### [REQUIRED ACTION]
Write the full listing out again, keeping every line exactly as it is.

─── SUPPLIED INFORMATION

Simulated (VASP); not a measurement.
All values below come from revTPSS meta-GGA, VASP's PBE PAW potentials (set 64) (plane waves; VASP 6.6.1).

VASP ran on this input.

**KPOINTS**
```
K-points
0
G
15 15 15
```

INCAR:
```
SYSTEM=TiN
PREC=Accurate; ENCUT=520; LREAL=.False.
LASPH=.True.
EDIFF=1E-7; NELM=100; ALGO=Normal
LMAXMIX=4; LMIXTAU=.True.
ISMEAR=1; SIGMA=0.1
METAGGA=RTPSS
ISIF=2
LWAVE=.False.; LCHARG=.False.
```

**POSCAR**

──────

### [SOLUTION]
Simulated (VASP); not a measurement.
All values below come from revTPSS meta-GGA, VASP's PBE PAW potentials (set 64) (plane waves; VASP 6.6.1).

VASP ran on this input.

**KPOINTS**
```
K-points
0
G
15 15 15
```

INCAR:
```
SYSTEM=TiN
PREC=Accurate; ENCUT=520; LREAL=.False.
LASPH=.True.
EDIFF=1E-7; NELM=100; ALGO=Normal
LMAXMIX=4; LMIXTAU=.True.
ISMEAR=1; SIGMA=0.1
METAGGA=RTPSS
ISIF=2
LWAVE=.False.; LCHARG=.False.
```

**POSCAR**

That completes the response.